→ **Exercise**: Only the lines from the one containing "volume (Å³/atom) |" through the one containing "none | -0.3 | - |" should be printed, exactly as they appear below, with both ends included.

[Data extract Boundary: Start]

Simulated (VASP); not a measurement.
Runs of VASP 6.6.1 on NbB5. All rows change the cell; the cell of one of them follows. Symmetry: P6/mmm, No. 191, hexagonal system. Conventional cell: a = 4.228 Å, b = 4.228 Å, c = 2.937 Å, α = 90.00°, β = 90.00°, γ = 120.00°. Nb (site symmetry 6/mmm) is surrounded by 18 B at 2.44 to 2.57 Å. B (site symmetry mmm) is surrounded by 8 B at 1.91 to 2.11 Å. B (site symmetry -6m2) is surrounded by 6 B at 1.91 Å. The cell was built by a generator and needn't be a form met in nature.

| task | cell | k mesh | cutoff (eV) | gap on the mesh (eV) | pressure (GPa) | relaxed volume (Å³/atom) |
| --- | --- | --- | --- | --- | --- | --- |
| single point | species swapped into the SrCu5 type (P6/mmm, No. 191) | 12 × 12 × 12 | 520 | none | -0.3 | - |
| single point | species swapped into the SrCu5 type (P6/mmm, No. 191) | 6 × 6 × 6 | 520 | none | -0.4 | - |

[Data extract Boundary: End]

→ **Task answer**:
| task | cell | k mesh | cutoff (eV) | gap on the mesh (eV) | pressure (GPa) | relaxed volume (Å³/atom) |
| --- | --- | --- | --- | --- | --- | --- |
| single point | species swapped into the SrCu5 type (P6/mmm, No. 191) | 12 × 12 × 12 | 520 | none | -0.3 | - |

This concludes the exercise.